=== STORED DATA ===
--------------------------------

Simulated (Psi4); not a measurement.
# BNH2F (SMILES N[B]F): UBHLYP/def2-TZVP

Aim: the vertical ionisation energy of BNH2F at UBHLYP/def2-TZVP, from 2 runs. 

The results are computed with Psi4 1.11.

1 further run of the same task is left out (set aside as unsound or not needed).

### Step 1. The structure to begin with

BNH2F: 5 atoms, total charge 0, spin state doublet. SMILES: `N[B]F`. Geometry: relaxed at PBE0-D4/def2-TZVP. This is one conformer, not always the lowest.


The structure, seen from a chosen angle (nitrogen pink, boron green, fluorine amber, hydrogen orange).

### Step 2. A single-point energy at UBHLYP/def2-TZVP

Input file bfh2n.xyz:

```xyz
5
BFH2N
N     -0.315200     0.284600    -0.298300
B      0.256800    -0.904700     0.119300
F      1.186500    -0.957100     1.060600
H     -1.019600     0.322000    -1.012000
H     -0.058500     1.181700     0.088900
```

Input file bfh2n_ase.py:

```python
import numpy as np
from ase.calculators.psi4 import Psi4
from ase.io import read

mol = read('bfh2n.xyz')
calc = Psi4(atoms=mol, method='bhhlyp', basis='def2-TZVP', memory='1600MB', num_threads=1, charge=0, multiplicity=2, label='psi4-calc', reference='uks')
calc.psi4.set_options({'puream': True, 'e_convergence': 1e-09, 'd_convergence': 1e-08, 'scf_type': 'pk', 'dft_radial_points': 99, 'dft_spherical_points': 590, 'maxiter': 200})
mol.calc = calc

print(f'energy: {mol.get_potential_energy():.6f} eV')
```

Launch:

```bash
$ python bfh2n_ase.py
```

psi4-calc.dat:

--------------------------------

Write out exactly, please, the lines beginning at the start of the material and ending with the line that holds "### Step 2.", both included.

Simulated (Psi4); not a measurement.
# BNH2F (SMILES N[B]F): UBHLYP/def2-TZVP

Aim: the vertical ionisation energy of BNH2F at UBHLYP/def2-TZVP, from 2 runs. 

The results are computed with Psi4 1.11.

1 further run of the same task is left out (set aside as unsound or not needed).

### Step 1. The structure to begin with

BNH2F: 5 atoms, total charge 0, spin state doublet. SMILES: `N[B]F`. Geometry: relaxed at PBE0-D4/def2-TZVP. This is one conformer, not always the lowest.


The structure, seen from a chosen angle (nitrogen pink, boron green, fluorine amber, hydrogen orange).

### Step 2. A single-point energy at UBHLYP/def2-TZVP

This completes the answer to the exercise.